◆ Data excerpts:
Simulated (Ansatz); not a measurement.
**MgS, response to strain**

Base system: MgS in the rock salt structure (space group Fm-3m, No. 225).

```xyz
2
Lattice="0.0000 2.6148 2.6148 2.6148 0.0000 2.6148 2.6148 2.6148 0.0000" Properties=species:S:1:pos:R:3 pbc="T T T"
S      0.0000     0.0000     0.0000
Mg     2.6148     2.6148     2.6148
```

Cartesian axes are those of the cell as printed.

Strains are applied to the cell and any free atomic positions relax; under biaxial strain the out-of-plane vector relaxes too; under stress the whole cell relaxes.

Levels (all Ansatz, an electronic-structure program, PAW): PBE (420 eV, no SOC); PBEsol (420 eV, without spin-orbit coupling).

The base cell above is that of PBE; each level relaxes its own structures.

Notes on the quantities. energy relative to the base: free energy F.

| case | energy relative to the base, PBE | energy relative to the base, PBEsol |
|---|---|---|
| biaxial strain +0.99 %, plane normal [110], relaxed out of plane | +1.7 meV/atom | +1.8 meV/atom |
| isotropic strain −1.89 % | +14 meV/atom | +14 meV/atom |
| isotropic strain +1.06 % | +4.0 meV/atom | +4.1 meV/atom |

◆ Activity:
Word for word, write out the entries above again.

◆ Exercise output:
Simulated (Ansatz); not a measurement.
**MgS, response to strain**

Base system: MgS in the rock salt structure (space group Fm-3m, No. 225).

```xyz
2
Lattice="0.0000 2.6148 2.6148 2.6148 0.0000 2.6148 2.6148 2.6148 0.0000" Properties=species:S:1:pos:R:3 pbc="T T T"
S      0.0000     0.0000     0.0000
Mg     2.6148     2.6148     2.6148
```

Cartesian axes are those of the cell as printed.

Strains are applied to the cell and any free atomic positions relax; under biaxial strain the out-of-plane vector relaxes too; under stress the whole cell relaxes.

Levels (all Ansatz, an electronic-structure program, PAW): PBE (420 eV, no SOC); PBEsol (420 eV, without spin-orbit coupling).

The base cell above is that of PBE; each level relaxes its own structures.

Notes on the quantities. energy relative to the base: free energy F.

| case | energy relative to the base, PBE | energy relative to the base, PBEsol |
|---|---|---|
| biaxial strain +0.99 %, plane normal [110], relaxed out of plane | +1.7 meV/atom | +1.8 meV/atom |
| isotropic strain −1.89 % | +14 meV/atom | +14 meV/atom |
| isotropic strain +1.06 % | +4.0 meV/atom | +4.1 meV/atom |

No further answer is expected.